Activity: Please print only the top portion of the entries below, ending with the line that contains "The geometry comes", exactly as written.

Records shown:
• • • • • • •

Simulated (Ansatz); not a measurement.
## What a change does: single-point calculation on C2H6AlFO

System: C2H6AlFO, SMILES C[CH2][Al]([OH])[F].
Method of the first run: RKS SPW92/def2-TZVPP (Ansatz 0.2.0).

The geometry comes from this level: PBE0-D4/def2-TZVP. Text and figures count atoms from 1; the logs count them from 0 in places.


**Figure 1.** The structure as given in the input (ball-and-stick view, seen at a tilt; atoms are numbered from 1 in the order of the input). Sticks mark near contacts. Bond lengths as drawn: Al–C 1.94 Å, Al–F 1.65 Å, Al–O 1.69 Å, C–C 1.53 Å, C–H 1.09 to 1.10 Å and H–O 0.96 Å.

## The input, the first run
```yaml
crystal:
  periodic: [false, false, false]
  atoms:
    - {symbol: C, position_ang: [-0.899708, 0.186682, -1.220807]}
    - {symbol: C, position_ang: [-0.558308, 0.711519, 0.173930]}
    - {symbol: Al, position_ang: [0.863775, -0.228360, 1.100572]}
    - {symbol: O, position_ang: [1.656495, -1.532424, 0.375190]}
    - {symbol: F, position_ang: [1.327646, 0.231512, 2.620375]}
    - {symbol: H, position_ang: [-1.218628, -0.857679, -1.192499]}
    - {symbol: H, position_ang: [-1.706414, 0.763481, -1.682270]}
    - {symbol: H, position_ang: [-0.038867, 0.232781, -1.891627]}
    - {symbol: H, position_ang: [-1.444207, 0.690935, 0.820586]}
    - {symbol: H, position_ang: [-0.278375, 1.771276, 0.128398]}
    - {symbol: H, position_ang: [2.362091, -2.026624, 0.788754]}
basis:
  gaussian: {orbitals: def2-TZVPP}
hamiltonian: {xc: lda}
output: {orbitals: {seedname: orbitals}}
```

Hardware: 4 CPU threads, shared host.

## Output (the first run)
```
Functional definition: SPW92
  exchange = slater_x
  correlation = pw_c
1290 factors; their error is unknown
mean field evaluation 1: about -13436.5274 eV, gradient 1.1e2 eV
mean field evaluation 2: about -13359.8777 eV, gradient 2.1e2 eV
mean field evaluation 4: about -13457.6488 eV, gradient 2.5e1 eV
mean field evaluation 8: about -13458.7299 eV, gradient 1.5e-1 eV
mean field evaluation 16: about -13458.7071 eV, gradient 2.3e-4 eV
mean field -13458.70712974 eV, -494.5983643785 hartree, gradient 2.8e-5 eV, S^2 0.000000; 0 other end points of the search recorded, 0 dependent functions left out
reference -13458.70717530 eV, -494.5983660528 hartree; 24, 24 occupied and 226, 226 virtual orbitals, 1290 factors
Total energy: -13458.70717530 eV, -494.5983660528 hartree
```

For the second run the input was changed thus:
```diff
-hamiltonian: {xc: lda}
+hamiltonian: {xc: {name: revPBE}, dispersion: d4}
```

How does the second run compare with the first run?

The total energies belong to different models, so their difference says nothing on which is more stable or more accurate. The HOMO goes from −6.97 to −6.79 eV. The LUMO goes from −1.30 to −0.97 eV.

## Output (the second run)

• • • • • • •

Task answer:
Simulated (Ansatz); not a measurement.
## What a change does: single-point calculation on C2H6AlFO

System: C2H6AlFO, SMILES C[CH2][Al]([OH])[F].
Method of the first run: RKS SPW92/def2-TZVPP (Ansatz 0.2.0).

The geometry comes from this level: PBE0-D4/def2-TZVP. Text and figures count atoms from 1; the logs count them from 0 in places.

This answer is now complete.